**TASK ITEM**
The lines below, all of them, should be returned exactly as they appear.

────
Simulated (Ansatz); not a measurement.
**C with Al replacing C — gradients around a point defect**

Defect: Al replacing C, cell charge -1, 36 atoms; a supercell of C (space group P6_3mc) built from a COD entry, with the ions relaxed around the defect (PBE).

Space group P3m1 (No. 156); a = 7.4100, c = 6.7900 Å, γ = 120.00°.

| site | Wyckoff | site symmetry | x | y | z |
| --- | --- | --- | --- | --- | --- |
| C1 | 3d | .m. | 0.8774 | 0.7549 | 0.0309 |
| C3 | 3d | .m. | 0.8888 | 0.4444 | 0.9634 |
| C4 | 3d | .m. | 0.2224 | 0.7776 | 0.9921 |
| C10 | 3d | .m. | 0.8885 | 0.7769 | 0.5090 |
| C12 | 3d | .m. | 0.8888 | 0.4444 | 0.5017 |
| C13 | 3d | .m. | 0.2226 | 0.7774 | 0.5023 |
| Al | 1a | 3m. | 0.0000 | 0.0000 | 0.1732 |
────

**REPLY**
Simulated (Ansatz); not a measurement.
**C with Al replacing C — gradients around a point defect**

Defect: Al replacing C, cell charge -1, 36 atoms; a supercell of C (space group P6_3mc) built from a COD entry, with the ions relaxed around the defect (PBE).

Space group P3m1 (No. 156); a = 7.4100, c = 6.7900 Å, γ = 120.00°.

| site | Wyckoff | site symmetry | x | y | z |
| --- | --- | --- | --- | --- | --- |
| C1 | 3d | .m. | 0.8774 | 0.7549 | 0.0309 |
| C3 | 3d | .m. | 0.8888 | 0.4444 | 0.9634 |
| C4 | 3d | .m. | 0.2224 | 0.7776 | 0.9921 |
| C10 | 3d | .m. | 0.8885 | 0.7769 | 0.5090 |
| C12 | 3d | .m. | 0.8888 | 0.4444 | 0.5017 |
| C13 | 3d | .m. | 0.2226 | 0.7774 | 0.5023 |
| Al | 1a | 3m. | 0.0000 | 0.0000 | 0.1732 |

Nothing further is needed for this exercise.